- WORK INSTRUCTION: Up to and including the line containing "Atoms are coloured", retype each line of the listing below exactly, beginning with the first.

- STUDY MATERIAL:
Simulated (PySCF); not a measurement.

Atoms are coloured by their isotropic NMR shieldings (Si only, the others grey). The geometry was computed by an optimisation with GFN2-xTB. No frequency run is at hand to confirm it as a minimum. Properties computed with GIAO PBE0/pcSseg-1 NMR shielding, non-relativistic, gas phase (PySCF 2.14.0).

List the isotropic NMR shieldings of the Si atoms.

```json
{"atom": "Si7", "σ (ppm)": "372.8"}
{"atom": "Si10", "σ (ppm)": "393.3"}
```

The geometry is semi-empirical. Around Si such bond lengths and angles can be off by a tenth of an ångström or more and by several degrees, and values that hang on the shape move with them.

- TASK SOLUTION:
Simulated (PySCF); not a measurement.

Atoms are coloured by their isotropic NMR shieldings (Si only, the others grey). The geometry was computed by an optimisation with GFN2-xTB. No frequency run is at hand to confirm it as a minimum. Properties computed with GIAO PBE0/pcSseg-1 NMR shielding, non-relativistic, gas phase (PySCF 2.14.0).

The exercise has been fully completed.